Information supplied:
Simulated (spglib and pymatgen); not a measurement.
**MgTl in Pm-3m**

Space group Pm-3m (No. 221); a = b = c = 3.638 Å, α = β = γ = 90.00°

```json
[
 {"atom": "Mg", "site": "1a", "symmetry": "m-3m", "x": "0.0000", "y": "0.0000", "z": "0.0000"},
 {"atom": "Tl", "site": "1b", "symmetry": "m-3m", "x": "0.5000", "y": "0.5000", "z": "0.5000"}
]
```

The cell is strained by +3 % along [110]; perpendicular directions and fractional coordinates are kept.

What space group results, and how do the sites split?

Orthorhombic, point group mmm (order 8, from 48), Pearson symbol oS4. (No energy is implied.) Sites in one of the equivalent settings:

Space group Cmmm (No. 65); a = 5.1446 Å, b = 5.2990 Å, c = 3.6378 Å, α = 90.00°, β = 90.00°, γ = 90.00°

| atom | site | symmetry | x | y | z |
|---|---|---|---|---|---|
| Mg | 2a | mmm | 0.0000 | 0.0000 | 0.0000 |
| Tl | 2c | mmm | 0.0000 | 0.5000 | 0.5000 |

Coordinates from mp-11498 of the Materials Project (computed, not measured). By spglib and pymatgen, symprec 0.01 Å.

Assigned task:
Repeat the entries above exactly, from the first line through the line containing "0.5000 | 0.5000 |".

Answer area:
Simulated (spglib and pymatgen); not a measurement.
**MgTl in Pm-3m**

Space group Pm-3m (No. 221); a = b = c = 3.638 Å, α = β = γ = 90.00°

```json
[
 {"atom": "Mg", "site": "1a", "symmetry": "m-3m", "x": "0.0000", "y": "0.0000", "z": "0.0000"},
 {"atom": "Tl", "site": "1b", "symmetry": "m-3m", "x": "0.5000", "y": "0.5000", "z": "0.5000"}
]
```

The cell is strained by +3 % along [110]; perpendicular directions and fractional coordinates are kept.

What space group results, and how do the sites split?

Orthorhombic, point group mmm (order 8, from 48), Pearson symbol oS4. (No energy is implied.) Sites in one of the equivalent settings:

Space group Cmmm (No. 65); a = 5.1446 Å, b = 5.2990 Å, c = 3.6378 Å, α = 90.00°, β = 90.00°, γ = 90.00°

| atom | site | symmetry | x | y | z |
|---|---|---|---|---|---|
| Mg | 2a | mmm | 0.0000 | 0.0000 | 0.0000 |
| Tl | 2c | mmm | 0.0000 | 0.5000 | 0.5000 |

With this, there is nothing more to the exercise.